### ASSIGNED TASK
Please copy, character for character, each line from the beginning of the listing to the line containing "(1) -0.2 GPa.", including both.

### DATA EXTRACTS
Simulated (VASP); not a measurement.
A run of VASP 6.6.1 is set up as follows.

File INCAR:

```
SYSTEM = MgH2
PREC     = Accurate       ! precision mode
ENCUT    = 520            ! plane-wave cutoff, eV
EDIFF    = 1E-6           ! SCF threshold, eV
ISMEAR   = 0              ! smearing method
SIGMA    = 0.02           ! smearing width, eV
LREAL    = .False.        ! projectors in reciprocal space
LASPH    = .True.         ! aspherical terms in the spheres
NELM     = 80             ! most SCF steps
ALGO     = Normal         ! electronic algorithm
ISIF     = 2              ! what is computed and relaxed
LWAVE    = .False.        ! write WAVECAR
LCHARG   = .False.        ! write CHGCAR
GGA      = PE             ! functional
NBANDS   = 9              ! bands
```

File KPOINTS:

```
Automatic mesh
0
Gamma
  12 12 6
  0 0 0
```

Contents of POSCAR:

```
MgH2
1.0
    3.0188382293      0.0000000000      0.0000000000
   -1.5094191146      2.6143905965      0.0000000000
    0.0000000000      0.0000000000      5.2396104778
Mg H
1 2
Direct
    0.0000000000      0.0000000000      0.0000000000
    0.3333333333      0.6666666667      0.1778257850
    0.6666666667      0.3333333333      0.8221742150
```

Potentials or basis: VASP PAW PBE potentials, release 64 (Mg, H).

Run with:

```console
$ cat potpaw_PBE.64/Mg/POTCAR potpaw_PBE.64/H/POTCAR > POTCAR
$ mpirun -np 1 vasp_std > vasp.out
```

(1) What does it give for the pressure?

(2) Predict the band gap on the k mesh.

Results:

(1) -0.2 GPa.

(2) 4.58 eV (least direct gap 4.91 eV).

### WRITTEN REPLY
Simulated (VASP); not a measurement.
A run of VASP 6.6.1 is set up as follows.

File INCAR:

```
SYSTEM = MgH2
PREC     = Accurate       ! precision mode
ENCUT    = 520            ! plane-wave cutoff, eV
EDIFF    = 1E-6           ! SCF threshold, eV
ISMEAR   = 0              ! smearing method
SIGMA    = 0.02           ! smearing width, eV
LREAL    = .False.        ! projectors in reciprocal space
LASPH    = .True.         ! aspherical terms in the spheres
NELM     = 80             ! most SCF steps
ALGO     = Normal         ! electronic algorithm
ISIF     = 2              ! what is computed and relaxed
LWAVE    = .False.        ! write WAVECAR
LCHARG   = .False.        ! write CHGCAR
GGA      = PE             ! functional
NBANDS   = 9              ! bands
```

File KPOINTS:

```
Automatic mesh
0
Gamma
  12 12 6
  0 0 0
```

Contents of POSCAR:

```
MgH2
1.0
    3.0188382293      0.0000000000      0.0000000000
   -1.5094191146      2.6143905965      0.0000000000
    0.0000000000      0.0000000000      5.2396104778
Mg H
1 2
Direct
    0.0000000000      0.0000000000      0.0000000000
    0.3333333333      0.6666666667      0.1778257850
    0.6666666667      0.3333333333      0.8221742150
```

Potentials or basis: VASP PAW PBE potentials, release 64 (Mg, H).

Run with:

```console
$ cat potpaw_PBE.64/Mg/POTCAR potpaw_PBE.64/H/POTCAR > POTCAR
$ mpirun -np 1 vasp_std > vasp.out
```

(1) What does it give for the pressure?

(2) Predict the band gap on the k mesh.

Results:

(1) -0.2 GPa.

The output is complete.